**Record extracts:**
#####

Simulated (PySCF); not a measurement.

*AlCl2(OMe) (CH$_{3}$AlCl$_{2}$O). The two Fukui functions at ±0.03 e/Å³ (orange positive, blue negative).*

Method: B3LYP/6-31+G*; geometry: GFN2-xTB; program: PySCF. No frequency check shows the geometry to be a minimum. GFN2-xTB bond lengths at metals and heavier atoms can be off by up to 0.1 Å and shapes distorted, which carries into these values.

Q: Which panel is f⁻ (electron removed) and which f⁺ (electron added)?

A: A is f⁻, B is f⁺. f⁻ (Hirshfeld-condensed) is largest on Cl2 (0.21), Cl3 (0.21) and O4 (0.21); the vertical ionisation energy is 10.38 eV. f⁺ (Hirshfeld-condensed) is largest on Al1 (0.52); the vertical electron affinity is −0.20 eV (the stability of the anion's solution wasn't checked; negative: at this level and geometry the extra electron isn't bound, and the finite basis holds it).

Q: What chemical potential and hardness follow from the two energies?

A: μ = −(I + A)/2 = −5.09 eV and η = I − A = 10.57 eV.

#####

**Requirement:** What you return must match the listing above exactly, with every line included.

**Answer area:**
Simulated (PySCF); not a measurement.

*AlCl2(OMe) (CH$_{3}$AlCl$_{2}$O). The two Fukui functions at ±0.03 e/Å³ (orange positive, blue negative).*

Method: B3LYP/6-31+G*; geometry: GFN2-xTB; program: PySCF. No frequency check shows the geometry to be a minimum. GFN2-xTB bond lengths at metals and heavier atoms can be off by up to 0.1 Å and shapes distorted, which carries into these values.

Q: Which panel is f⁻ (electron removed) and which f⁺ (electron added)?

A: A is f⁻, B is f⁺. f⁻ (Hirshfeld-condensed) is largest on Cl2 (0.21), Cl3 (0.21) and O4 (0.21); the vertical ionisation energy is 10.38 eV. f⁺ (Hirshfeld-condensed) is largest on Al1 (0.52); the vertical electron affinity is −0.20 eV (the stability of the anion's solution wasn't checked; negative: at this level and geometry the extra electron isn't bound, and the finite basis holds it).

Q: What chemical potential and hardness follow from the two energies?

A: μ = −(I + A)/2 = −5.09 eV and η = I − A = 10.57 eV.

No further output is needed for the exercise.